- Brief
Please keep to the lines below from the one with "by what margin?" through the one with "finalists | 99.7 % |", and restate them word for word, ends included.

- Study material

● ● ●

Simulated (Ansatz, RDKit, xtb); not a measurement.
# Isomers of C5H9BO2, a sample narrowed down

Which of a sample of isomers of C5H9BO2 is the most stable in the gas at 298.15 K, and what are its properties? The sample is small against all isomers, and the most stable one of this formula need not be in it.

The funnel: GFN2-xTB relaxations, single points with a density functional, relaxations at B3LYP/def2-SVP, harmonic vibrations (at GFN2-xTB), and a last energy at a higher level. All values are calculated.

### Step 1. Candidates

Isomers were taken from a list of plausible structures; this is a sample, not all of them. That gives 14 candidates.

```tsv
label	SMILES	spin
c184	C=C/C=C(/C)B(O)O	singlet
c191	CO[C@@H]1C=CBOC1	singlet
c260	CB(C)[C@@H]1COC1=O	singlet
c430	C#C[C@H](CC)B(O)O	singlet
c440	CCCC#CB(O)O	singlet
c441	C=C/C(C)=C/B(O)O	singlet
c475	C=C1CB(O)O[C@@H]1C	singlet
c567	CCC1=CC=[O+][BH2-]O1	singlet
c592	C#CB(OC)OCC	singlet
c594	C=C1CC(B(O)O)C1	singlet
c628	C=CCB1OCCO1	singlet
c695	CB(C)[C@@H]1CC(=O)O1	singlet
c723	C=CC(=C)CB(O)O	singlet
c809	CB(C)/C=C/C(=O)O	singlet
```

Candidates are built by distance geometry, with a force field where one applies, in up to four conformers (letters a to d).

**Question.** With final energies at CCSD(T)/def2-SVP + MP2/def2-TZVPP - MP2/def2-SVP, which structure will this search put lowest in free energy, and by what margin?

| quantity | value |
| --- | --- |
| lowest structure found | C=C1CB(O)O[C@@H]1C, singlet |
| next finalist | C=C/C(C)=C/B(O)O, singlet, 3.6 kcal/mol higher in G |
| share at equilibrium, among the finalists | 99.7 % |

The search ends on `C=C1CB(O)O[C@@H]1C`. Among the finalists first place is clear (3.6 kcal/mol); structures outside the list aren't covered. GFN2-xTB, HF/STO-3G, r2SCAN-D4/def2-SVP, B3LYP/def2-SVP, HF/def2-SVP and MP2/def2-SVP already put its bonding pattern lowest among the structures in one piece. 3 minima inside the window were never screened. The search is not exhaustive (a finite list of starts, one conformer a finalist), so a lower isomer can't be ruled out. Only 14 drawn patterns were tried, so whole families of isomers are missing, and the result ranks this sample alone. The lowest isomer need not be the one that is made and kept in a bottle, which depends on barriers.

● ● ●

- Written solution
**Question.** With final energies at CCSD(T)/def2-SVP + MP2/def2-TZVPP - MP2/def2-SVP, which structure will this search put lowest in free energy, and by what margin?

| quantity | value |
| --- | --- |
| lowest structure found | C=C1CB(O)O[C@@H]1C, singlet |
| next finalist | C=C/C(C)=C/B(O)O, singlet, 3.6 kcal/mol higher in G |
| share at equilibrium, among the finalists | 99.7 % |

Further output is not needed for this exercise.